## WORK ITEM:
Output the data that follows, keeping every line identical.

★ ★ ★ ★

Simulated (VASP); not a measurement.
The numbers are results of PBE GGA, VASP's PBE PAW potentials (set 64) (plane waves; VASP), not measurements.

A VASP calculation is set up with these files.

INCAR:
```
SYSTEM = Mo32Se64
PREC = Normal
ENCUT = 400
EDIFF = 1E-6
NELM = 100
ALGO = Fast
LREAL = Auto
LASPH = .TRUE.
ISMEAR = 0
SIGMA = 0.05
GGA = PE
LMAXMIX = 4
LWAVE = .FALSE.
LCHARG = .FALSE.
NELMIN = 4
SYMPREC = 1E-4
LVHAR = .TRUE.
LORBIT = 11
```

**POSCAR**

★ ★ ★ ★

## EXERCISE SOLUTION:
Simulated (VASP); not a measurement.
The numbers are results of PBE GGA, VASP's PBE PAW potentials (set 64) (plane waves; VASP), not measurements.

A VASP calculation is set up with these files.

INCAR:
```
SYSTEM = Mo32Se64
PREC = Normal
ENCUT = 400
EDIFF = 1E-6
NELM = 100
ALGO = Fast
LREAL = Auto
LASPH = .TRUE.
ISMEAR = 0
SIGMA = 0.05
GGA = PE
LMAXMIX = 4
LWAVE = .FALSE.
LCHARG = .FALSE.
NELMIN = 4
SYMPREC = 1E-4
LVHAR = .TRUE.
LORBIT = 11
```

**POSCAR**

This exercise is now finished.